EXERCISE: Repeat the records below exactly.

-- Opening Marker --

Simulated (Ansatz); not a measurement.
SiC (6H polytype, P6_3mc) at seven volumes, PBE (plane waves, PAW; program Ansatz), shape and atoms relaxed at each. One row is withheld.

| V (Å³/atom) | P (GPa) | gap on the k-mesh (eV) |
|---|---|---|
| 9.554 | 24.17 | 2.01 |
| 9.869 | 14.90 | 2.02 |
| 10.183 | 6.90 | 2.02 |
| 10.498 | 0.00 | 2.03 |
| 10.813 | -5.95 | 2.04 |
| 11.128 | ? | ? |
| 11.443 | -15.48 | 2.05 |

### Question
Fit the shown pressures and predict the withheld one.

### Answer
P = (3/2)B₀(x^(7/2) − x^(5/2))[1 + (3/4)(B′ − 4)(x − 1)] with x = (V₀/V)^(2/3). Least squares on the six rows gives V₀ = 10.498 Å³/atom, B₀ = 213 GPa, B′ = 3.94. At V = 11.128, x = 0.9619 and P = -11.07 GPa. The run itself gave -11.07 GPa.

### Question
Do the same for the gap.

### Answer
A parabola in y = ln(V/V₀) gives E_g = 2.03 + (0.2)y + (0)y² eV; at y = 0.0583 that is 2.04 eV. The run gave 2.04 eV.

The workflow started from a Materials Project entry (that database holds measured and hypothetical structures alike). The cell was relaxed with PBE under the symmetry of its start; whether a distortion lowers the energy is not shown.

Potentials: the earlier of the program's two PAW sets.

-- Closing Marker --

EXPECTED ANSWER:
Simulated (Ansatz); not a measurement.
SiC (6H polytype, P6_3mc) at seven volumes, PBE (plane waves, PAW; program Ansatz), shape and atoms relaxed at each. One row is withheld.

| V (Å³/atom) | P (GPa) | gap on the k-mesh (eV) |
|---|---|---|
| 9.554 | 24.17 | 2.01 |
| 9.869 | 14.90 | 2.02 |
| 10.183 | 6.90 | 2.02 |
| 10.498 | 0.00 | 2.03 |
| 10.813 | -5.95 | 2.04 |
| 11.128 | ? | ? |
| 11.443 | -15.48 | 2.05 |

### Question
Fit the shown pressures and predict the withheld one.

### Answer
P = (3/2)B₀(x^(7/2) − x^(5/2))[1 + (3/4)(B′ − 4)(x − 1)] with x = (V₀/V)^(2/3). Least squares on the six rows gives V₀ = 10.498 Å³/atom, B₀ = 213 GPa, B′ = 3.94. At V = 11.128, x = 0.9619 and P = -11.07 GPa. The run itself gave -11.07 GPa.

### Question
Do the same for the gap.

### Answer
A parabola in y = ln(V/V₀) gives E_g = 2.03 + (0.2)y + (0)y² eV; at y = 0.0583 that is 2.04 eV. The run gave 2.04 eV.

The workflow started from a Materials Project entry (that database holds measured and hypothetical structures alike). The cell was relaxed with PBE under the symmetry of its start; whether a distortion lowers the energy is not shown.

Potentials: the earlier of the program's two PAW sets.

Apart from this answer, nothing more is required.